◆ **ASSIGNED TASK**:
Set down a word-for-word copy of the data below, limited to the lines from the first through the line with "- Theory: RKS PBE0-D4/def2-TZVP in Ansatz.".

(Beginning of DATASET CONTENT)

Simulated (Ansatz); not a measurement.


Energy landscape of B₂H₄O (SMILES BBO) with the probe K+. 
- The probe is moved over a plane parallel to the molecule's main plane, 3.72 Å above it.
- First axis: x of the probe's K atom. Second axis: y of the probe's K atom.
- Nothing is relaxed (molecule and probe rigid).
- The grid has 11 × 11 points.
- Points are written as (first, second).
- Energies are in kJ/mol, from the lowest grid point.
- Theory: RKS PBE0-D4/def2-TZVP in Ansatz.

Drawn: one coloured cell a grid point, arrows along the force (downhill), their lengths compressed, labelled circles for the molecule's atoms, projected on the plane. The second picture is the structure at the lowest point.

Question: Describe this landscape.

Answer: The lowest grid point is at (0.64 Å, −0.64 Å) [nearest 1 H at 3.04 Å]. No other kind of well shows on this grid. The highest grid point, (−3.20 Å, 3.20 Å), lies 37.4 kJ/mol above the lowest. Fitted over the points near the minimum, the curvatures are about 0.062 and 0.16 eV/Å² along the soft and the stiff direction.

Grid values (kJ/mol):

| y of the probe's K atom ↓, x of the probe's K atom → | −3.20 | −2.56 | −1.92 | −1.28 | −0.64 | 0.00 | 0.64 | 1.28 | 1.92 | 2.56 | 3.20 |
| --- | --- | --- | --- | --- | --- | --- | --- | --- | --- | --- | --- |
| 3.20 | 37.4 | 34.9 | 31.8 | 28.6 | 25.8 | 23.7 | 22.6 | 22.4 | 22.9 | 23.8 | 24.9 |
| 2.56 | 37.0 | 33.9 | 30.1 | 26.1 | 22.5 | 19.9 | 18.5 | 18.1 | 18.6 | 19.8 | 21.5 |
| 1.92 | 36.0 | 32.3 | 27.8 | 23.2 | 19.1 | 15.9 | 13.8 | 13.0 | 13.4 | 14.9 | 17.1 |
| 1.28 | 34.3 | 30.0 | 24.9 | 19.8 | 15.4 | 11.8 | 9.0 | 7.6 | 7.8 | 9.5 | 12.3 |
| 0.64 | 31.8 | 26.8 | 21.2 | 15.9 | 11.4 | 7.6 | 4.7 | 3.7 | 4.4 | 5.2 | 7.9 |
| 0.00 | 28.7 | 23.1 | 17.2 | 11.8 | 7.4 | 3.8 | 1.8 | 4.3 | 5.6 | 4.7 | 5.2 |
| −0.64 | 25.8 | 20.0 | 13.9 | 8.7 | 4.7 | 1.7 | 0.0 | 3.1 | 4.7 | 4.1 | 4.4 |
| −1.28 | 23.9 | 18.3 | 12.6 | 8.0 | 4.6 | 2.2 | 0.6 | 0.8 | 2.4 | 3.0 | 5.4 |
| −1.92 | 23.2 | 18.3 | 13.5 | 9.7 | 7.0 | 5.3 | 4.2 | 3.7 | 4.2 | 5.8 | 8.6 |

(End of DATASET CONTENT)

◆ **TASK OUTPUT**:
Simulated (Ansatz); not a measurement.


Energy landscape of B₂H₄O (SMILES BBO) with the probe K+. 
- The probe is moved over a plane parallel to the molecule's main plane, 3.72 Å above it.
- First axis: x of the probe's K atom. Second axis: y of the probe's K atom.
- Nothing is relaxed (molecule and probe rigid).
- The grid has 11 × 11 points.
- Points are written as (first, second).
- Energies are in kJ/mol, from the lowest grid point.
- Theory: RKS PBE0-D4/def2-TZVP in Ansatz.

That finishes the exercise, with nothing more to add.